[Start of section]

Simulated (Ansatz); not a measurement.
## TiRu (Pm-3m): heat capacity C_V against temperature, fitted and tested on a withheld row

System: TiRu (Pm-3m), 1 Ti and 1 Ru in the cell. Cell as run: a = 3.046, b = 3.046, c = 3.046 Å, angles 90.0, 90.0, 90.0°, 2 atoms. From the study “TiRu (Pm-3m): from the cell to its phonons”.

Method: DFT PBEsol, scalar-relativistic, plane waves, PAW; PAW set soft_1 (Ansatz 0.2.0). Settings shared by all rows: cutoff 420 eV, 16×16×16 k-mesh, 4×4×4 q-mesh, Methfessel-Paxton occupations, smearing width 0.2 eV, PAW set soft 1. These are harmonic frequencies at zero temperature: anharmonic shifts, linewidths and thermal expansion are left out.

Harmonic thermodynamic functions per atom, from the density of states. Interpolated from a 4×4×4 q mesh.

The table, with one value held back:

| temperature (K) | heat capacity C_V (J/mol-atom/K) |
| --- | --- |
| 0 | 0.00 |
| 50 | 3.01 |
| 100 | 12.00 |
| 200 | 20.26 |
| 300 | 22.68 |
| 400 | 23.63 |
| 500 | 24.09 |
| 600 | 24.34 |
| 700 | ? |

[End of section]

# [Action item]
Please write out all the data above, exactly as it reads.

# [Written answer]
Simulated (Ansatz); not a measurement.
## TiRu (Pm-3m): heat capacity C_V against temperature, fitted and tested on a withheld row

System: TiRu (Pm-3m), 1 Ti and 1 Ru in the cell. Cell as run: a = 3.046, b = 3.046, c = 3.046 Å, angles 90.0, 90.0, 90.0°, 2 atoms. From the study “TiRu (Pm-3m): from the cell to its phonons”.

Method: DFT PBEsol, scalar-relativistic, plane waves, PAW; PAW set soft_1 (Ansatz 0.2.0). Settings shared by all rows: cutoff 420 eV, 16×16×16 k-mesh, 4×4×4 q-mesh, Methfessel-Paxton occupations, smearing width 0.2 eV, PAW set soft 1. These are harmonic frequencies at zero temperature: anharmonic shifts, linewidths and thermal expansion are left out.

Harmonic thermodynamic functions per atom, from the density of states. Interpolated from a 4×4×4 q mesh.

The table, with one value held back:

| temperature (K) | heat capacity C_V (J/mol-atom/K) |
| --- | --- |
| 0 | 0.00 |
| 50 | 3.01 |
| 100 | 12.00 |
| 200 | 20.26 |
| 300 | 22.68 |
| 400 | 23.63 |
| 500 | 24.09 |
| 600 | 24.34 |
| 700 | ? |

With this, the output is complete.